§ Exercise
Please reproduce the full set of data below exactly.

□ □ □ □

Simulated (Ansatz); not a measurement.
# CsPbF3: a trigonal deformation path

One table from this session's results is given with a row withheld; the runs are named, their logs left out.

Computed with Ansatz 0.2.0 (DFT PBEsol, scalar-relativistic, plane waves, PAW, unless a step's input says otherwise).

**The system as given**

□ □ □ □

§ Answer area
Simulated (Ansatz); not a measurement.
# CsPbF3: a trigonal deformation path

One table from this session's results is given with a row withheld; the runs are named, their logs left out.

Computed with Ansatz 0.2.0 (DFT PBEsol, scalar-relativistic, plane waves, PAW, unless a step's input says otherwise).

**The system as given**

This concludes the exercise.